==== Given data ====
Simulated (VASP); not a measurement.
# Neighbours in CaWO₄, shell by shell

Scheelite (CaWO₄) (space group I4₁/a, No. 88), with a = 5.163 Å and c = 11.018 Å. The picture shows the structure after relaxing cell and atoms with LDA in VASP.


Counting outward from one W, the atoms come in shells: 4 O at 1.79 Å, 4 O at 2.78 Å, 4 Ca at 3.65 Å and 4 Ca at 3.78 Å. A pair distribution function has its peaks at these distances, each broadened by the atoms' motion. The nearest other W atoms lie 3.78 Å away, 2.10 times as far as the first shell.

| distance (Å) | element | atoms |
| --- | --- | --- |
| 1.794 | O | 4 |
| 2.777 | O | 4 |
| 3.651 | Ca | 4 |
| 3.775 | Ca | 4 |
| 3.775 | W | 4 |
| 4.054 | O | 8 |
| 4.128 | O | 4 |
====

Work instruction - What is needed is an exact reproduction of the data.

Reply -
Simulated (VASP); not a measurement.
# Neighbours in CaWO₄, shell by shell

Scheelite (CaWO₄) (space group I4₁/a, No. 88), with a = 5.163 Å and c = 11.018 Å. The picture shows the structure after relaxing cell and atoms with LDA in VASP.


Counting outward from one W, the atoms come in shells: 4 O at 1.79 Å, 4 O at 2.78 Å, 4 Ca at 3.65 Å and 4 Ca at 3.78 Å. A pair distribution function has its peaks at these distances, each broadened by the atoms' motion. The nearest other W atoms lie 3.78 Å away, 2.10 times as far as the first shell.

| distance (Å) | element | atoms |
| --- | --- | --- |
| 1.794 | O | 4 |
| 2.777 | O | 4 |
| 3.651 | Ca | 4 |
| 3.775 | Ca | 4 |
| 3.775 | W | 4 |
| 4.054 | O | 8 |
| 4.128 | O | 4 |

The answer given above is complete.